═════ Entries provided
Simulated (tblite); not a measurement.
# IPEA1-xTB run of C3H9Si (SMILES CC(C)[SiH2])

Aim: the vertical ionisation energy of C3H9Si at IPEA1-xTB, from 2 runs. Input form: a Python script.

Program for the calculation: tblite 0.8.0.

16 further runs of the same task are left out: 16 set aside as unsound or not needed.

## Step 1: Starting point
══════════

— Required action —
Please quote the records above exactly, without skipping a line.

— Problem solution —
Simulated (tblite); not a measurement.
# IPEA1-xTB run of C3H9Si (SMILES CC(C)[SiH2])

Aim: the vertical ionisation energy of C3H9Si at IPEA1-xTB, from 2 runs. Input form: a Python script.

Program for the calculation: tblite 0.8.0.

16 further runs of the same task are left out: 16 set aside as unsound or not needed.

## Step 1: Starting point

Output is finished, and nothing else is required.